> _EXERCISE_
The lines needed are those from the start of the records through the line holding "Calculation: PBE (plane", each copied exactly.

> _SOURCE DATA_
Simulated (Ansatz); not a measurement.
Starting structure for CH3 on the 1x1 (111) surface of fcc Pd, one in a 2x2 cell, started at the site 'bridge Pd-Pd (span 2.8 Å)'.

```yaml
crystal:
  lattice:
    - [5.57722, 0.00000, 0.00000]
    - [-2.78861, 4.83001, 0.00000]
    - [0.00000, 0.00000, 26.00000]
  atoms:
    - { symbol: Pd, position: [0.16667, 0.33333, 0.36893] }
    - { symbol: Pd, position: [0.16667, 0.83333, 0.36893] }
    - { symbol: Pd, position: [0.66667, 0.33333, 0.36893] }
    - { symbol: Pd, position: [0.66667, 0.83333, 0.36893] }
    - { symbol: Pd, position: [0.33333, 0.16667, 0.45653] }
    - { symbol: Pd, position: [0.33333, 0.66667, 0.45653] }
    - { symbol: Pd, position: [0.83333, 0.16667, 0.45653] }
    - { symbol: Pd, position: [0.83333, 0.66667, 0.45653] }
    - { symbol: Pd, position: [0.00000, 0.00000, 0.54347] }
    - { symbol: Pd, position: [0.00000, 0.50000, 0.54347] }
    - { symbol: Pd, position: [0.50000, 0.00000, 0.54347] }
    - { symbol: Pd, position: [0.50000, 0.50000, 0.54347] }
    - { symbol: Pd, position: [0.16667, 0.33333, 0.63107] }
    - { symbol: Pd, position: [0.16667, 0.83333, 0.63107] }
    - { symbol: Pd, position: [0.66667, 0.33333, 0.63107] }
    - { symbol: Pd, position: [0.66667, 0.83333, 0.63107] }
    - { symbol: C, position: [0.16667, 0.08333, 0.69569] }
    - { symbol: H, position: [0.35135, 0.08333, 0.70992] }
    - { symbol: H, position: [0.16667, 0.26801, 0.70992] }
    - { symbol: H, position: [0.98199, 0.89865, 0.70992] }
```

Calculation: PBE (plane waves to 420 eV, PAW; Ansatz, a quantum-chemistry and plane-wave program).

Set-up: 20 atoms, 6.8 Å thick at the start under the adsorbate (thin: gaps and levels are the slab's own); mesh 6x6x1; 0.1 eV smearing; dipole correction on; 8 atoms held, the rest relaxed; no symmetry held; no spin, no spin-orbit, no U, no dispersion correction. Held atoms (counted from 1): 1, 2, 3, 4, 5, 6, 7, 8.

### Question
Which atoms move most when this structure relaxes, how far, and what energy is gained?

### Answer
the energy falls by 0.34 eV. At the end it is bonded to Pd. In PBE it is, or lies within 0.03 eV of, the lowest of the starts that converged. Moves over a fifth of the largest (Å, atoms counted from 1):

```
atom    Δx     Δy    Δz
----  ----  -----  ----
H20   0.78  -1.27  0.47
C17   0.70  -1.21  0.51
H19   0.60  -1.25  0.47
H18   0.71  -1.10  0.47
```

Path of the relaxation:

> _EXPECTED ANSWER_
Simulated (Ansatz); not a measurement.
Starting structure for CH3 on the 1x1 (111) surface of fcc Pd, one in a 2x2 cell, started at the site 'bridge Pd-Pd (span 2.8 Å)'.

```yaml
crystal:
  lattice:
    - [5.57722, 0.00000, 0.00000]
    - [-2.78861, 4.83001, 0.00000]
    - [0.00000, 0.00000, 26.00000]
  atoms:
    - { symbol: Pd, position: [0.16667, 0.33333, 0.36893] }
    - { symbol: Pd, position: [0.16667, 0.83333, 0.36893] }
    - { symbol: Pd, position: [0.66667, 0.33333, 0.36893] }
    - { symbol: Pd, position: [0.66667, 0.83333, 0.36893] }
    - { symbol: Pd, position: [0.33333, 0.16667, 0.45653] }
    - { symbol: Pd, position: [0.33333, 0.66667, 0.45653] }
    - { symbol: Pd, position: [0.83333, 0.16667, 0.45653] }
    - { symbol: Pd, position: [0.83333, 0.66667, 0.45653] }
    - { symbol: Pd, position: [0.00000, 0.00000, 0.54347] }
    - { symbol: Pd, position: [0.00000, 0.50000, 0.54347] }
    - { symbol: Pd, position: [0.50000, 0.00000, 0.54347] }
    - { symbol: Pd, position: [0.50000, 0.50000, 0.54347] }
    - { symbol: Pd, position: [0.16667, 0.33333, 0.63107] }
    - { symbol: Pd, position: [0.16667, 0.83333, 0.63107] }
    - { symbol: Pd, position: [0.66667, 0.33333, 0.63107] }
    - { symbol: Pd, position: [0.66667, 0.83333, 0.63107] }
    - { symbol: C, position: [0.16667, 0.08333, 0.69569] }
    - { symbol: H, position: [0.35135, 0.08333, 0.70992] }
    - { symbol: H, position: [0.16667, 0.26801, 0.70992] }
    - { symbol: H, position: [0.98199, 0.89865, 0.70992] }
```

Calculation: PBE (plane waves to 420 eV, PAW; Ansatz, a quantum-chemistry and plane-wave program).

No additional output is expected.